(RAW DATA)
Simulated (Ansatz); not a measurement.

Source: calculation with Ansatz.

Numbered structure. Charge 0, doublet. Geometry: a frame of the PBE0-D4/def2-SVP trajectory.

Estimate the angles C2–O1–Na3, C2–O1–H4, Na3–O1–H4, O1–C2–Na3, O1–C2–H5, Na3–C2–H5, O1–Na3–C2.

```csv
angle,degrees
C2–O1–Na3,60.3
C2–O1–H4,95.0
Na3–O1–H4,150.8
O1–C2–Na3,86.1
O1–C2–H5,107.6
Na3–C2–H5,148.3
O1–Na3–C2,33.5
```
(End RAW DATA)

ASSIGNMENT ->
Could you copy exactly the lines from the first line of the records above through the line containing "Estimate the angles", both included, and nothing else?

YOUR SOLUTION ->
Simulated (Ansatz); not a measurement.

Source: calculation with Ansatz.

Numbered structure. Charge 0, doublet. Geometry: a frame of the PBE0-D4/def2-SVP trajectory.

Estimate the angles C2–O1–Na3, C2–O1–H4, Na3–O1–H4, O1–C2–Na3, O1–C2–H5, Na3–C2–H5, O1–Na3–C2.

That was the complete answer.